Work request => Please write out each entry exactly as it appears.

Exercise data =>
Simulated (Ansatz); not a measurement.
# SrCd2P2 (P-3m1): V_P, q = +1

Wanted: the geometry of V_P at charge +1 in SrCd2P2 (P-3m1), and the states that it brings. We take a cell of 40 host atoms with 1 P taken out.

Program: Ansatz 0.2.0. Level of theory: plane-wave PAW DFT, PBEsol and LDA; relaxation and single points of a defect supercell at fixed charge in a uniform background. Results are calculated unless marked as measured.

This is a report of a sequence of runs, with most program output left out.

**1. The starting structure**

Expected answer =>
Simulated (Ansatz); not a measurement.
# SrCd2P2 (P-3m1): V_P, q = +1

Wanted: the geometry of V_P at charge +1 in SrCd2P2 (P-3m1), and the states that it brings. We take a cell of 40 host atoms with 1 P taken out.

Program: Ansatz 0.2.0. Level of theory: plane-wave PAW DFT, PBEsol and LDA; relaxation and single points of a defect supercell at fixed charge in a uniform background. Results are calculated unless marked as measured.

This is a report of a sequence of runs, with most program output left out.

**1. The starting structure**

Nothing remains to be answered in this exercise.